Please retype the listing below exactly, from its opening line through the line where "- Valence electrons: 96" appears.

★ ★ ★

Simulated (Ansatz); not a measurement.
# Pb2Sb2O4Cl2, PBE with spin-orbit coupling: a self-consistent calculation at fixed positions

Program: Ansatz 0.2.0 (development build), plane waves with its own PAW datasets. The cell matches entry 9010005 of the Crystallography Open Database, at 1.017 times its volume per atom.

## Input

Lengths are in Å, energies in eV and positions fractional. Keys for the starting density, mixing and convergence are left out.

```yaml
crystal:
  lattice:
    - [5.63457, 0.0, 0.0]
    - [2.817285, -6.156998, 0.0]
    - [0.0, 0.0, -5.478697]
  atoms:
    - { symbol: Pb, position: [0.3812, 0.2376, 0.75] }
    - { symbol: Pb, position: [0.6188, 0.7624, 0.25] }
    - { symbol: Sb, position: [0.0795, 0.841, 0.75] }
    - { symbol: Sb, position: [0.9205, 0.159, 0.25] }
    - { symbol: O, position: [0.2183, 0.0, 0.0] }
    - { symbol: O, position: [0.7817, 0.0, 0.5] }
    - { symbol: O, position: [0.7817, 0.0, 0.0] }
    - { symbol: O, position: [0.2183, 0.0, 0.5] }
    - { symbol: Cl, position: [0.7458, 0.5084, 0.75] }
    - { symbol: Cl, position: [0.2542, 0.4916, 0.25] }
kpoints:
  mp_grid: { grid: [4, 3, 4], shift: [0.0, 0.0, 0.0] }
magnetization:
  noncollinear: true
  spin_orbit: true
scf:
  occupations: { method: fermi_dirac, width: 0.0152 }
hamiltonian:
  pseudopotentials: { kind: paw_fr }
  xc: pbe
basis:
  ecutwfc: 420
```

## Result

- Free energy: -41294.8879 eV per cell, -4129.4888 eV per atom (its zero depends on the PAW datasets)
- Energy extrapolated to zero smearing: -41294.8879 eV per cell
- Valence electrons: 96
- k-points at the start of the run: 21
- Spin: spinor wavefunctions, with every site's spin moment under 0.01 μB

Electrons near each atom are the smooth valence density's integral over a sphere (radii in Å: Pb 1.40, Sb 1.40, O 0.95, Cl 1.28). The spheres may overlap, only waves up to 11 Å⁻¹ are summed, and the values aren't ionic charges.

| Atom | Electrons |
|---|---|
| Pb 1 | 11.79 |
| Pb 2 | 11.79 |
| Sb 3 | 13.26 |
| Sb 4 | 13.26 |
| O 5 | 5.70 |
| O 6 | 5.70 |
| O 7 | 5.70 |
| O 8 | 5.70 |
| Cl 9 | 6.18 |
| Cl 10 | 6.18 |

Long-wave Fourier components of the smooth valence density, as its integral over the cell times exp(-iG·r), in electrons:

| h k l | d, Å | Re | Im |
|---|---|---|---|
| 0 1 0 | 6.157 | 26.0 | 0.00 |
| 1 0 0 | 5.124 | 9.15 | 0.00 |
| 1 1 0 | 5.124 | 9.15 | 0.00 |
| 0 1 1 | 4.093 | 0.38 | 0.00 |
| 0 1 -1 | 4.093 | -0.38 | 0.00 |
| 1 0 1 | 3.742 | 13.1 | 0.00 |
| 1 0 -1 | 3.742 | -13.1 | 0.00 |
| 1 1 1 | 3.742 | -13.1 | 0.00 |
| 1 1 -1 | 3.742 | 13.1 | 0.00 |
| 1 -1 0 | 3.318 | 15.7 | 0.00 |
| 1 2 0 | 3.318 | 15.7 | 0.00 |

★ ★ ★

#### Exercise response
Simulated (Ansatz); not a measurement.
# Pb2Sb2O4Cl2, PBE with spin-orbit coupling: a self-consistent calculation at fixed positions

Program: Ansatz 0.2.0 (development build), plane waves with its own PAW datasets. The cell matches entry 9010005 of the Crystallography Open Database, at 1.017 times its volume per atom.

## Input

Lengths are in Å, energies in eV and positions fractional. Keys for the starting density, mixing and convergence are left out.

```yaml
crystal:
  lattice:
    - [5.63457, 0.0, 0.0]
    - [2.817285, -6.156998, 0.0]
    - [0.0, 0.0, -5.478697]
  atoms:
    - { symbol: Pb, position: [0.3812, 0.2376, 0.75] }
    - { symbol: Pb, position: [0.6188, 0.7624, 0.25] }
    - { symbol: Sb, position: [0.0795, 0.841, 0.75] }
    - { symbol: Sb, position: [0.9205, 0.159, 0.25] }
    - { symbol: O, position: [0.2183, 0.0, 0.0] }
    - { symbol: O, position: [0.7817, 0.0, 0.5] }
    - { symbol: O, position: [0.7817, 0.0, 0.0] }
    - { symbol: O, position: [0.2183, 0.0, 0.5] }
    - { symbol: Cl, position: [0.7458, 0.5084, 0.75] }
    - { symbol: Cl, position: [0.2542, 0.4916, 0.25] }
kpoints:
  mp_grid: { grid: [4, 3, 4], shift: [0.0, 0.0, 0.0] }
magnetization:
  noncollinear: true
  spin_orbit: true
scf:
  occupations: { method: fermi_dirac, width: 0.0152 }
hamiltonian:
  pseudopotentials: { kind: paw_fr }
  xc: pbe
basis:
  ecutwfc: 420
```

## Result

- Free energy: -41294.8879 eV per cell, -4129.4888 eV per atom (its zero depends on the PAW datasets)
- Energy extrapolated to zero smearing: -41294.8879 eV per cell
- Valence electrons: 96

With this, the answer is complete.